REQUIREMENT. Below are the records; restate all of them exactly.

--- START ---
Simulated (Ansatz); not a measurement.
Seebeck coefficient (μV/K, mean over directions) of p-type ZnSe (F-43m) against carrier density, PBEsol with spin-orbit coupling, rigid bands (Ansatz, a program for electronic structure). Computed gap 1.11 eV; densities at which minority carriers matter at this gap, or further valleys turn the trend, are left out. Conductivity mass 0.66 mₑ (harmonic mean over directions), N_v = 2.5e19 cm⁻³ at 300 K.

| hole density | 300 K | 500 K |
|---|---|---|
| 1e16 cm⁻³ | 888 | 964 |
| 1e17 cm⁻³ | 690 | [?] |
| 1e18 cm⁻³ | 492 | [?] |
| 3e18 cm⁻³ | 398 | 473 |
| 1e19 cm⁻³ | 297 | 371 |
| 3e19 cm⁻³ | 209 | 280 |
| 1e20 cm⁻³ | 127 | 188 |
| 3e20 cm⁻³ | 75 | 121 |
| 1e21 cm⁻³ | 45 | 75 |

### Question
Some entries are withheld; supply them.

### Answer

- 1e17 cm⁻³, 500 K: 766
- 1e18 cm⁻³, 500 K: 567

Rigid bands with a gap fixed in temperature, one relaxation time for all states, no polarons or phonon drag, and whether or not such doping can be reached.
--- END ---

TASK SOLUTION.
Simulated (Ansatz); not a measurement.
Seebeck coefficient (μV/K, mean over directions) of p-type ZnSe (F-43m) against carrier density, PBEsol with spin-orbit coupling, rigid bands (Ansatz, a program for electronic structure). Computed gap 1.11 eV; densities at which minority carriers matter at this gap, or further valleys turn the trend, are left out. Conductivity mass 0.66 mₑ (harmonic mean over directions), N_v = 2.5e19 cm⁻³ at 300 K.

| hole density | 300 K | 500 K |
|---|---|---|
| 1e16 cm⁻³ | 888 | 964 |
| 1e17 cm⁻³ | 690 | [?] |
| 1e18 cm⁻³ | 492 | [?] |
| 3e18 cm⁻³ | 398 | 473 |
| 1e19 cm⁻³ | 297 | 371 |
| 3e19 cm⁻³ | 209 | 280 |
| 1e20 cm⁻³ | 127 | 188 |
| 3e20 cm⁻³ | 75 | 121 |
| 1e21 cm⁻³ | 45 | 75 |

### Question
Some entries are withheld; supply them.

### Answer

- 1e17 cm⁻³, 500 K: 766
- 1e18 cm⁻³, 500 K: 567

Rigid bands with a gap fixed in temperature, one relaxation time for all states, no polarons or phonon drag, and whether or not such doping can be reached.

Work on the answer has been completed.